#### EXCERPTED RECORDS

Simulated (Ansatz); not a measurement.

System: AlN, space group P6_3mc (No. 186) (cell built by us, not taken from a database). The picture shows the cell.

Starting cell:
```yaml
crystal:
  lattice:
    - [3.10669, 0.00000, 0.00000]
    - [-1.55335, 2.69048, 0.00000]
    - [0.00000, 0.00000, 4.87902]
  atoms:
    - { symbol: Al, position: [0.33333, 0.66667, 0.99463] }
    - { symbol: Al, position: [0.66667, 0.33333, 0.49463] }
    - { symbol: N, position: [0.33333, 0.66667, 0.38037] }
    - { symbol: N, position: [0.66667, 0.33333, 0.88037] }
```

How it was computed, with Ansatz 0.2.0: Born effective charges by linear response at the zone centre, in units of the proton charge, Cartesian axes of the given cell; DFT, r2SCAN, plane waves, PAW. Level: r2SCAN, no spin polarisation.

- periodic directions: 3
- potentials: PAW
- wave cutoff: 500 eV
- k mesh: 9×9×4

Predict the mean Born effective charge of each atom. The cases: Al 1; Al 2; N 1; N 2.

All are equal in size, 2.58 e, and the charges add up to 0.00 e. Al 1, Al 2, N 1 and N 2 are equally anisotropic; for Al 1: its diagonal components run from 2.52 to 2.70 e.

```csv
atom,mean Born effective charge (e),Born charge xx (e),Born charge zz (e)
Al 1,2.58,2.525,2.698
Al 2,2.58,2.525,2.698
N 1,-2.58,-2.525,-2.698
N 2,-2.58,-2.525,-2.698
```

########

REQUIREMENT
Nothing but an exact copy of the lines from the first one above through the line holding "- k mesh: 9×9×4" should be returned.

YOUR SOLUTION
Simulated (Ansatz); not a measurement.

System: AlN, space group P6_3mc (No. 186) (cell built by us, not taken from a database). The picture shows the cell.

Starting cell:
```yaml
crystal:
  lattice:
    - [3.10669, 0.00000, 0.00000]
    - [-1.55335, 2.69048, 0.00000]
    - [0.00000, 0.00000, 4.87902]
  atoms:
    - { symbol: Al, position: [0.33333, 0.66667, 0.99463] }
    - { symbol: Al, position: [0.66667, 0.33333, 0.49463] }
    - { symbol: N, position: [0.33333, 0.66667, 0.38037] }
    - { symbol: N, position: [0.66667, 0.33333, 0.88037] }
```

How it was computed, with Ansatz 0.2.0: Born effective charges by linear response at the zone centre, in units of the proton charge, Cartesian axes of the given cell; DFT, r2SCAN, plane waves, PAW. Level: r2SCAN, no spin polarisation.

- periodic directions: 3
- potentials: PAW
- wave cutoff: 500 eV
- k mesh: 9×9×4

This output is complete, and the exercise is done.